**** Supplied information ****

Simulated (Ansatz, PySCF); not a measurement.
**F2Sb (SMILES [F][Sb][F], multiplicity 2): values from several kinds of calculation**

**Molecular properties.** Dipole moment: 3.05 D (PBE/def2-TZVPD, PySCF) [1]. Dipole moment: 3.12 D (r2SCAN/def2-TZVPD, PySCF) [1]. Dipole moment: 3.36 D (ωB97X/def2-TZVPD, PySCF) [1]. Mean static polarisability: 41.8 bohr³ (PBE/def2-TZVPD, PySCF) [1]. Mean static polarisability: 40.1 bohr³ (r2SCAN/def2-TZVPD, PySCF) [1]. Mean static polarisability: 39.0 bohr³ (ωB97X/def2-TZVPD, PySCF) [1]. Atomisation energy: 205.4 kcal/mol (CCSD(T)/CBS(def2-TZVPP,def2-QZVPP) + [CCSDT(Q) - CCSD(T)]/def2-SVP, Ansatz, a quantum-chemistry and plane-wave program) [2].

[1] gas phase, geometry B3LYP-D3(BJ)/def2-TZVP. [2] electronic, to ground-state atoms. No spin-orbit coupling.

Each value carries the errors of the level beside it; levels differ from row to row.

****

## Work request
From the first line of the data above to the line holding "kinds of calculation**", reproduce each line exactly; emit no other lines.

## Exercise solution
Simulated (Ansatz, PySCF); not a measurement.
**F2Sb (SMILES [F][Sb][F], multiplicity 2): values from several kinds of calculation**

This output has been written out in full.